((

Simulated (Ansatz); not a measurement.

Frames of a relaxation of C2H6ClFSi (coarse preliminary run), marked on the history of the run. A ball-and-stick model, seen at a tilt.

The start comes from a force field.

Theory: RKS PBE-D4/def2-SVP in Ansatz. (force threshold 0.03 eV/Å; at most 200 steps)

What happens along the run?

))

**Work request**
Would you restate the whole listing word for word?

**Problem solution**
Simulated (Ansatz); not a measurement.

Frames of a relaxation of C2H6ClFSi (coarse preliminary run), marked on the history of the run. A ball-and-stick model, seen at a tilt.

The start comes from a force field.

Theory: RKS PBE-D4/def2-SVP in Ansatz. (force threshold 0.03 eV/Å; at most 200 steps)

What happens along the run?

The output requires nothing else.